(STORED DATA begins)
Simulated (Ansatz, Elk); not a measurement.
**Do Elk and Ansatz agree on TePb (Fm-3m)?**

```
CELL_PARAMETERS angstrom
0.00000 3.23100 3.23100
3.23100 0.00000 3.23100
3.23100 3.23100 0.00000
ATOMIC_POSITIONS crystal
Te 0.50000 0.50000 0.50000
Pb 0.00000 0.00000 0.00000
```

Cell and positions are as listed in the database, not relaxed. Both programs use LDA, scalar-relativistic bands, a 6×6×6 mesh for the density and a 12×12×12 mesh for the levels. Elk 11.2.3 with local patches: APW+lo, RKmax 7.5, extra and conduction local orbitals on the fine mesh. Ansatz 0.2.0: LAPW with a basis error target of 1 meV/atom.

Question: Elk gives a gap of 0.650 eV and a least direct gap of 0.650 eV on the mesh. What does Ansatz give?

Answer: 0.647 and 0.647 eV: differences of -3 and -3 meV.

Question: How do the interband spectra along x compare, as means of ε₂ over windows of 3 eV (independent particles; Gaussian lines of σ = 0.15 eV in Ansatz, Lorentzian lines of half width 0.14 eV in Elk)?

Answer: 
(STORED DATA ends)

(ACTIVITY)
Among the records above, a stretch begins at the line containing "on TePb (Fm-3m)?**" and ends at the line containing "Cell and positions". Restate that stretch word for word, and nothing else.

(YOUR RESPONSE)
**Do Elk and Ansatz agree on TePb (Fm-3m)?**

```
CELL_PARAMETERS angstrom
0.00000 3.23100 3.23100
3.23100 0.00000 3.23100
3.23100 3.23100 0.00000
ATOMIC_POSITIONS crystal
Te 0.50000 0.50000 0.50000
Pb 0.00000 0.00000 0.00000
```

Cell and positions are as listed in the database, not relaxed. Both programs use LDA, scalar-relativistic bands, a 6×6×6 mesh for the density and a 12×12×12 mesh for the levels. Elk 11.2.3 with local patches: APW+lo, RKmax 7.5, extra and conduction local orbitals on the fine mesh. Ansatz 0.2.0: LAPW with a basis error target of 1 meV/atom.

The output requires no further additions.